WORK REQUEST:
Transcribe only the lines between the first line of the records and the line containing "Solution. gap on", inclusive, exactly as written.

INPUT DATA:
================
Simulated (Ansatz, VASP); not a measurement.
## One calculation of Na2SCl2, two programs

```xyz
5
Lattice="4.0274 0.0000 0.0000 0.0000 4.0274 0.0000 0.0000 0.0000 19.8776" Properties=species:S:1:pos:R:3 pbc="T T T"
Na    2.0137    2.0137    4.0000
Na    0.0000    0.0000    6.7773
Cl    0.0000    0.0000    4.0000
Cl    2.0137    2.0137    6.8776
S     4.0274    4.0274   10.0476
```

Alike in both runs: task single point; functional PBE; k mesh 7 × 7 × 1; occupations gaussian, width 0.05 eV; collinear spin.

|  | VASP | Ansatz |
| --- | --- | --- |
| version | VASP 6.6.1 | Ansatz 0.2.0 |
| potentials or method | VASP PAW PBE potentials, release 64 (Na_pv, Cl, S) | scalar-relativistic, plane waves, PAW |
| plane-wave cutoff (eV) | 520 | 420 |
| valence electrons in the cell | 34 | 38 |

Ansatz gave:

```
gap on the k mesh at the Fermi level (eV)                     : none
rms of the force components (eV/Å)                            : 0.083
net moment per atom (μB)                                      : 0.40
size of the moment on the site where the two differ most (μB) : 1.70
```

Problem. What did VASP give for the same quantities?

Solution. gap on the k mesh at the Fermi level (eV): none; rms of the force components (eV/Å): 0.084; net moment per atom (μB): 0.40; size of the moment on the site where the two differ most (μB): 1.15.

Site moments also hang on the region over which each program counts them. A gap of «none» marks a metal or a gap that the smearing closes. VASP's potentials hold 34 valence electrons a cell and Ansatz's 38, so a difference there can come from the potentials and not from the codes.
================

WORKED SOLUTION:
Simulated (Ansatz, VASP); not a measurement.
## One calculation of Na2SCl2, two programs

```xyz
5
Lattice="4.0274 0.0000 0.0000 0.0000 4.0274 0.0000 0.0000 0.0000 19.8776" Properties=species:S:1:pos:R:3 pbc="T T T"
Na    2.0137    2.0137    4.0000
Na    0.0000    0.0000    6.7773
Cl    0.0000    0.0000    4.0000
Cl    2.0137    2.0137    6.8776
S     4.0274    4.0274   10.0476
```

Alike in both runs: task single point; functional PBE; k mesh 7 × 7 × 1; occupations gaussian, width 0.05 eV; collinear spin.

|  | VASP | Ansatz |
| --- | --- | --- |
| version | VASP 6.6.1 | Ansatz 0.2.0 |
| potentials or method | VASP PAW PBE potentials, release 64 (Na_pv, Cl, S) | scalar-relativistic, plane waves, PAW |
| plane-wave cutoff (eV) | 520 | 420 |
| valence electrons in the cell | 34 | 38 |

Ansatz gave:

```
gap on the k mesh at the Fermi level (eV)                     : none
rms of the force components (eV/Å)                            : 0.083
net moment per atom (μB)                                      : 0.40
size of the moment on the site where the two differ most (μB) : 1.70
```

Problem. What did VASP give for the same quantities?

Solution. gap on the k mesh at the Fermi level (eV): none; rms of the force components (eV/Å): 0.084; net moment per atom (μB): 0.40; size of the moment on the site where the two differ most (μB): 1.15.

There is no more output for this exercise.